## Work instruction
Output, word for word, the lines of this listing that fall between the line with "Wanted: T(E), conductance" and the line with "Numbers of over", counting both of those lines, and no others.

## Data records
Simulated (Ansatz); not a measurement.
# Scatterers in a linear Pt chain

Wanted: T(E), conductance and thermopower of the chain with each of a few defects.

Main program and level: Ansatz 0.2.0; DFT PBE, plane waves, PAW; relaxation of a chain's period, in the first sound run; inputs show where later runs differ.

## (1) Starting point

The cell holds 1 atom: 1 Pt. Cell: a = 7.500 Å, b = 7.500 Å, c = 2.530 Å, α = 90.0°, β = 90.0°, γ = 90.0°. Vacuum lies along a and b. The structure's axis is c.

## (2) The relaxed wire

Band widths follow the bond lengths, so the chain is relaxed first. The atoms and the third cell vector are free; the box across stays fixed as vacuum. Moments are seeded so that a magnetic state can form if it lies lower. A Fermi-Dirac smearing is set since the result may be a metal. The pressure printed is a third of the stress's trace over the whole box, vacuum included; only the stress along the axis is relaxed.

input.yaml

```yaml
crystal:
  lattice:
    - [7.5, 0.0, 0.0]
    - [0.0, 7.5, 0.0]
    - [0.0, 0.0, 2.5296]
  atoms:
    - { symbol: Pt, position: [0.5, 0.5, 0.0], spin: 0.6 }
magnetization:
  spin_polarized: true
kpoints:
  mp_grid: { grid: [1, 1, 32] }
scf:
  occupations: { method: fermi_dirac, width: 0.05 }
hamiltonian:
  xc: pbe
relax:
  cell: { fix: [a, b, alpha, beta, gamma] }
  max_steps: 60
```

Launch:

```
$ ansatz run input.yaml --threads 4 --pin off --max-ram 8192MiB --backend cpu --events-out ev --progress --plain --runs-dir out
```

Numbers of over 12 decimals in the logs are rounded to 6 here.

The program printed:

## Task answer
Wanted: T(E), conductance and thermopower of the chain with each of a few defects.

Main program and level: Ansatz 0.2.0; DFT PBE, plane waves, PAW; relaxation of a chain's period, in the first sound run; inputs show where later runs differ.

## (1) Starting point

The cell holds 1 atom: 1 Pt. Cell: a = 7.500 Å, b = 7.500 Å, c = 2.530 Å, α = 90.0°, β = 90.0°, γ = 90.0°. Vacuum lies along a and b. The structure's axis is c.

## (2) The relaxed wire

Band widths follow the bond lengths, so the chain is relaxed first. The atoms and the third cell vector are free; the box across stays fixed as vacuum. Moments are seeded so that a magnetic state can form if it lies lower. A Fermi-Dirac smearing is set since the result may be a metal. The pressure printed is a third of the stress's trace over the whole box, vacuum included; only the stress along the axis is relaxed.

input.yaml

```yaml
crystal:
  lattice:
    - [7.5, 0.0, 0.0]
    - [0.0, 7.5, 0.0]
    - [0.0, 0.0, 2.5296]
  atoms:
    - { symbol: Pt, position: [0.5, 0.5, 0.0], spin: 0.6 }
magnetization:
  spin_polarized: true
kpoints:
  mp_grid: { grid: [1, 1, 32] }
scf:
  occupations: { method: fermi_dirac, width: 0.05 }
hamiltonian:
  xc: pbe
relax:
  cell: { fix: [a, b, alpha, beta, gamma] }
  max_steps: 60
```

Launch:

```
$ ansatz run input.yaml --threads 4 --pin off --max-ram 8192MiB --backend cpu --events-out ev --progress --plain --runs-dir out
```

Numbers of over 12 decimals in the logs are rounded to 6 here.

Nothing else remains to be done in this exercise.